# [DATA FOR REVIEW]
┏━━
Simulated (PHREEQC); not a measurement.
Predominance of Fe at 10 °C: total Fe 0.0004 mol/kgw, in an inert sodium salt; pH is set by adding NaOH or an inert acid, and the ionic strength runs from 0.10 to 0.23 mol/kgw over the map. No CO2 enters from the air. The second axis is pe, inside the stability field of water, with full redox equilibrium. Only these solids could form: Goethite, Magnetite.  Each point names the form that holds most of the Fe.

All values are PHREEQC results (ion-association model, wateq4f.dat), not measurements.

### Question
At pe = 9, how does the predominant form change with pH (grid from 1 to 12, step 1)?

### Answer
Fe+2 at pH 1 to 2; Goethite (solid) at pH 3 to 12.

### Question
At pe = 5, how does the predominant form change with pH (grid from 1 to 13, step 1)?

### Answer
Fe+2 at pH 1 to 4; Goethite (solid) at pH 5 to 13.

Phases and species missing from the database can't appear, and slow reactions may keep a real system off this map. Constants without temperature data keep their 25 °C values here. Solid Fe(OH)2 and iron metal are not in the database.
┗━━

# [TASK ITEM]
Reproduce every entry, word for word.

# [WRITTEN SOLUTION]
Simulated (PHREEQC); not a measurement.
Predominance of Fe at 10 °C: total Fe 0.0004 mol/kgw, in an inert sodium salt; pH is set by adding NaOH or an inert acid, and the ionic strength runs from 0.10 to 0.23 mol/kgw over the map. No CO2 enters from the air. The second axis is pe, inside the stability field of water, with full redox equilibrium. Only these solids could form: Goethite, Magnetite.  Each point names the form that holds most of the Fe.

All values are PHREEQC results (ion-association model, wateq4f.dat), not measurements.

### Question
At pe = 9, how does the predominant form change with pH (grid from 1 to 12, step 1)?

### Answer
Fe+2 at pH 1 to 2; Goethite (solid) at pH 3 to 12.

### Question
At pe = 5, how does the predominant form change with pH (grid from 1 to 13, step 1)?

### Answer
Fe+2 at pH 1 to 4; Goethite (solid) at pH 5 to 13.

Phases and species missing from the database can't appear, and slow reactions may keep a real system off this map. Constants without temperature data keep their 25 °C values here. Solid Fe(OH)2 and iron metal are not in the database.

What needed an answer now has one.